WORK TASK | Restate the records exactly. Include all of them.

EXCERPTED RECORDS |
_____
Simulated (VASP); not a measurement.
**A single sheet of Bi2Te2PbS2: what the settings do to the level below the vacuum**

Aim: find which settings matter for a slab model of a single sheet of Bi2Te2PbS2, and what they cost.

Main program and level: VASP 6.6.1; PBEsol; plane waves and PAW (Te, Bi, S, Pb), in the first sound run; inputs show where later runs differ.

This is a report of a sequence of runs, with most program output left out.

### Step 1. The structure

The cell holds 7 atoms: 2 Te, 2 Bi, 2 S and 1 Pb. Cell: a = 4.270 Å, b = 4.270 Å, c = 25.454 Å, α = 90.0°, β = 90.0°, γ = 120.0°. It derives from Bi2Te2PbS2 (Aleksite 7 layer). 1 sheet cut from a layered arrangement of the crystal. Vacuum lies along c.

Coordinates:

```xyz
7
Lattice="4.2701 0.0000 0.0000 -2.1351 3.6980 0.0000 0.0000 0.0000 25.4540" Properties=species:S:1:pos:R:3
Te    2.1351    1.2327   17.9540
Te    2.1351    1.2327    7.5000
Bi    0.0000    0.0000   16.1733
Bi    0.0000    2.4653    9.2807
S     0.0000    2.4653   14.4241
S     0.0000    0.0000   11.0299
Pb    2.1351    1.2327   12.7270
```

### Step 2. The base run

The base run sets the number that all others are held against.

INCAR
_____

EXERCISE RESPONSE |
Simulated (VASP); not a measurement.
**A single sheet of Bi2Te2PbS2: what the settings do to the level below the vacuum**

Aim: find which settings matter for a slab model of a single sheet of Bi2Te2PbS2, and what they cost.

Main program and level: VASP 6.6.1; PBEsol; plane waves and PAW (Te, Bi, S, Pb), in the first sound run; inputs show where later runs differ.

This is a report of a sequence of runs, with most program output left out.

### Step 1. The structure

The cell holds 7 atoms: 2 Te, 2 Bi, 2 S and 1 Pb. Cell: a = 4.270 Å, b = 4.270 Å, c = 25.454 Å, α = 90.0°, β = 90.0°, γ = 120.0°. It derives from Bi2Te2PbS2 (Aleksite 7 layer). 1 sheet cut from a layered arrangement of the crystal. Vacuum lies along c.

Coordinates:

```xyz
7
Lattice="4.2701 0.0000 0.0000 -2.1351 3.6980 0.0000 0.0000 0.0000 25.4540" Properties=species:S:1:pos:R:3
Te    2.1351    1.2327   17.9540
Te    2.1351    1.2327    7.5000
Bi    0.0000    0.0000   16.1733
Bi    0.0000    2.4653    9.2807
S     0.0000    2.4653   14.4241
S     0.0000    0.0000   11.0299
Pb    2.1351    1.2327   12.7270
```

### Step 2. The base run

The base run sets the number that all others are held against.

INCAR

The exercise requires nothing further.